▶ _Given records_:
=== Section Start ===
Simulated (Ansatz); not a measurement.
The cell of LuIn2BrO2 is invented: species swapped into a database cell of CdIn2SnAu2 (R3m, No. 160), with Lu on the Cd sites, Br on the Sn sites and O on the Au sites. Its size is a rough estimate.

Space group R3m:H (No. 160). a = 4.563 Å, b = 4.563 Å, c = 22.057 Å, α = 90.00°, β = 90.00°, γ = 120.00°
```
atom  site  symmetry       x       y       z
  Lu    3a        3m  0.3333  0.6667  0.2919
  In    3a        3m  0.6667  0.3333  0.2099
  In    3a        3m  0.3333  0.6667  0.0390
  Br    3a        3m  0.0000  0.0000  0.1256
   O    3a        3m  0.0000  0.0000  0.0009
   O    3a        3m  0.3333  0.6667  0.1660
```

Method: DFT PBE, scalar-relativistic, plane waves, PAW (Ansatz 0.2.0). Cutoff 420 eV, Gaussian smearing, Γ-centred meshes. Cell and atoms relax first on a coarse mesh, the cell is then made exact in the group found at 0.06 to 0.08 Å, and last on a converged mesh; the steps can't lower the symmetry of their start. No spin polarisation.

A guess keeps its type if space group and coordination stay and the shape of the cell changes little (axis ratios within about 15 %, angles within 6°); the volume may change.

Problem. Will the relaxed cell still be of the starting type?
=== Section End ===

Repeating the listing in full, word for word, is the required output.

▶ _Your solution_:
Simulated (Ansatz); not a measurement.
The cell of LuIn2BrO2 is invented: species swapped into a database cell of CdIn2SnAu2 (R3m, No. 160), with Lu on the Cd sites, Br on the Sn sites and O on the Au sites. Its size is a rough estimate.

Space group R3m:H (No. 160). a = 4.563 Å, b = 4.563 Å, c = 22.057 Å, α = 90.00°, β = 90.00°, γ = 120.00°
```
atom  site  symmetry       x       y       z
  Lu    3a        3m  0.3333  0.6667  0.2919
  In    3a        3m  0.6667  0.3333  0.2099
  In    3a        3m  0.3333  0.6667  0.0390
  Br    3a        3m  0.0000  0.0000  0.1256
   O    3a        3m  0.0000  0.0000  0.0009
   O    3a        3m  0.3333  0.6667  0.1660
```

Method: DFT PBE, scalar-relativistic, plane waves, PAW (Ansatz 0.2.0). Cutoff 420 eV, Gaussian smearing, Γ-centred meshes. Cell and atoms relax first on a coarse mesh, the cell is then made exact in the group found at 0.06 to 0.08 Å, and last on a converged mesh; the steps can't lower the symmetry of their start. No spin polarisation.

A guess keeps its type if space group and coordination stay and the shape of the cell changes little (axis ratios within about 15 %, angles within 6°); the volume may change.

Problem. Will the relaxed cell still be of the starting type?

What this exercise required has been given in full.